** Work item **
Beginning with the first line, transcribe the entries below exactly through the line containing "NBANDS = 18 |", inclusive.

** Data for review **
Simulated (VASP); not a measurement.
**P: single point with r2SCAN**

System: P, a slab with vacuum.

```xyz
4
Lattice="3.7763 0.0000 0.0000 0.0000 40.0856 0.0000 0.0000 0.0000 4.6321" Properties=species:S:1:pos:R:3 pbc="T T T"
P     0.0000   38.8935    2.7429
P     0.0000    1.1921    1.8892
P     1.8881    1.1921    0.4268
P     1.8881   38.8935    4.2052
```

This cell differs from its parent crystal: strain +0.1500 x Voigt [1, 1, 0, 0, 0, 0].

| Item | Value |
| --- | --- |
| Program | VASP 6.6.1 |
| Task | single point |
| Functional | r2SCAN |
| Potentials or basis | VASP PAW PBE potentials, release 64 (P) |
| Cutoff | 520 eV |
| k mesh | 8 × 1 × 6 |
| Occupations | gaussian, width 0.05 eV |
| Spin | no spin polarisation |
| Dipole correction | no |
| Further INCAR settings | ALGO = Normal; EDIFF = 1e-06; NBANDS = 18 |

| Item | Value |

** Result **
Simulated (VASP); not a measurement.
**P: single point with r2SCAN**

System: P, a slab with vacuum.

```xyz
4
Lattice="3.7763 0.0000 0.0000 0.0000 40.0856 0.0000 0.0000 0.0000 4.6321" Properties=species:S:1:pos:R:3 pbc="T T T"
P     0.0000   38.8935    2.7429
P     0.0000    1.1921    1.8892
P     1.8881    1.1921    0.4268
P     1.8881   38.8935    4.2052
```

This cell differs from its parent crystal: strain +0.1500 x Voigt [1, 1, 0, 0, 0, 0].

| Item | Value |
| --- | --- |
| Program | VASP 6.6.1 |
| Task | single point |
| Functional | r2SCAN |
| Potentials or basis | VASP PAW PBE potentials, release 64 (P) |
| Cutoff | 520 eV |
| k mesh | 8 × 1 × 6 |
| Occupations | gaussian, width 0.05 eV |
| Spin | no spin polarisation |
| Dipole correction | no |
| Further INCAR settings | ALGO = Normal; EDIFF = 1e-06; NBANDS = 18 |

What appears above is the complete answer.